* _Work item_
Using the data beneath this instruction, retype only the lines from the one that contains "Long-wave Fourier components" down to the one that contains "6.46 | -1.71 |", both included, exactly as they appear.

* _Data supplied_
######
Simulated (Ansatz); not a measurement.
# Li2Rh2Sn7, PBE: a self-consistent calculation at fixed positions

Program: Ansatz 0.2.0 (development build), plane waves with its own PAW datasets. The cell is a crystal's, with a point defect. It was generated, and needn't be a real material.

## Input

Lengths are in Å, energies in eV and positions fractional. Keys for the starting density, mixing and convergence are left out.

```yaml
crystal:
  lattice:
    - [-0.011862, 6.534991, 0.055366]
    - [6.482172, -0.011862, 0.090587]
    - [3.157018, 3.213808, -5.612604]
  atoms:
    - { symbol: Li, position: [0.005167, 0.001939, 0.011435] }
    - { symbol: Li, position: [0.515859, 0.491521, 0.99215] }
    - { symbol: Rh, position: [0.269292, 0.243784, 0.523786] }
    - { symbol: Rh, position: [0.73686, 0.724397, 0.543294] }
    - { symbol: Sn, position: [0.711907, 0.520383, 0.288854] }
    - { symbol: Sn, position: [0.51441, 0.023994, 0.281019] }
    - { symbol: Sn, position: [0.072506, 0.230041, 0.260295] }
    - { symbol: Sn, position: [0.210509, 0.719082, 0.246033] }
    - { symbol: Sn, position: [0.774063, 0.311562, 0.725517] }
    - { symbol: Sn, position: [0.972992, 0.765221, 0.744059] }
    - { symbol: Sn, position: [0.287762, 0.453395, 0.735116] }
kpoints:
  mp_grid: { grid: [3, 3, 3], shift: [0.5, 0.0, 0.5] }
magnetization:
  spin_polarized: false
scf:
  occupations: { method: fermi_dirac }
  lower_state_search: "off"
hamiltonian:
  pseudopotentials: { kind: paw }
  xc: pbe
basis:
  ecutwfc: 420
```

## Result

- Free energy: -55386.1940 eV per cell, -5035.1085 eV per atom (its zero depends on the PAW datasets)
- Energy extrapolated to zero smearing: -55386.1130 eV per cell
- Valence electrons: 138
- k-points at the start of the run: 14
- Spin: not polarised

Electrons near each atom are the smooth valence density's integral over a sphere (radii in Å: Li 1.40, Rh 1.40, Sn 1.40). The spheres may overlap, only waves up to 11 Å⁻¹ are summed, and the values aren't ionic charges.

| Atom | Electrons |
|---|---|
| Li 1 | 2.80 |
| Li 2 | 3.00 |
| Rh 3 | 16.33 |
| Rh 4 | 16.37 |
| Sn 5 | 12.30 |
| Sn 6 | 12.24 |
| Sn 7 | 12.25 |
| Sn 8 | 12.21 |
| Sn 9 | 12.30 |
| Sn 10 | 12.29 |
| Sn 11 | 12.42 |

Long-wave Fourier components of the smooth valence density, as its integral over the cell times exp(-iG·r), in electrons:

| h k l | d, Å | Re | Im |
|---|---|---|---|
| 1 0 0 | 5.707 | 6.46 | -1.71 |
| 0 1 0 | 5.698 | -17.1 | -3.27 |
######

* _Exercise response_
Long-wave Fourier components of the smooth valence density, as its integral over the cell times exp(-iG·r), in electrons:

| h k l | d, Å | Re | Im |
|---|---|---|---|
| 1 0 0 | 5.707 | 6.46 | -1.71 |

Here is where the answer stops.